Work request
Starting at the first line and ending at the last, output the data exactly.

Provided data
┏━━

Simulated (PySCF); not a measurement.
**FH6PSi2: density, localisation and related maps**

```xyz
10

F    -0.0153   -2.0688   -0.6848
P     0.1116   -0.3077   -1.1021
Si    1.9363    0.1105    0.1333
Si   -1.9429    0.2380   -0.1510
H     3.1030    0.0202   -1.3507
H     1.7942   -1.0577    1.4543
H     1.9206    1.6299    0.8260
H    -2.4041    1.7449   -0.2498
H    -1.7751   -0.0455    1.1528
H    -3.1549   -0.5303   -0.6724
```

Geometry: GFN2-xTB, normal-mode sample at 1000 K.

┗━━

Response area
Simulated (PySCF); not a measurement.
**FH6PSi2: density, localisation and related maps**

```xyz
10

F    -0.0153   -2.0688   -0.6848
P     0.1116   -0.3077   -1.1021
Si    1.9363    0.1105    0.1333
Si   -1.9429    0.2380   -0.1510
H     3.1030    0.0202   -1.3507
H     1.7942   -1.0577    1.4543
H     1.9206    1.6299    0.8260
H    -2.4041    1.7449   -0.2498
H    -1.7751   -0.0455    1.1528
H    -3.1549   -0.5303   -0.6724
```

Geometry: GFN2-xTB, normal-mode sample at 1000 K.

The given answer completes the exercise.